BRIEF:
Each line of the material below should be retyped precisely as it appears.

=== Section Start ===

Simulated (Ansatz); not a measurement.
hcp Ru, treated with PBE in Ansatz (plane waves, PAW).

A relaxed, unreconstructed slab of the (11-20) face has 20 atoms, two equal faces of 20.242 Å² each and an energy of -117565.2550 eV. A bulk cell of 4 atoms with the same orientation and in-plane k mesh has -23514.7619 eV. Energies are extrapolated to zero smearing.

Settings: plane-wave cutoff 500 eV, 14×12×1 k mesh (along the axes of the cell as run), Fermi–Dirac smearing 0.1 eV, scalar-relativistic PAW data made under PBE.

=== Section End ===

TASK RESULT:
Simulated (Ansatz); not a measurement.
hcp Ru, treated with PBE in Ansatz (plane waves, PAW).

A relaxed, unreconstructed slab of the (11-20) face has 20 atoms, two equal faces of 20.242 Å² each and an energy of -117565.2550 eV. A bulk cell of 4 atoms with the same orientation and in-plane k mesh has -23514.7619 eV. Energies are extrapolated to zero smearing.

Settings: plane-wave cutoff 500 eV, 14×12×1 k mesh (along the axes of the cell as run), Fermi–Dirac smearing 0.1 eV, scalar-relativistic PAW data made under PBE.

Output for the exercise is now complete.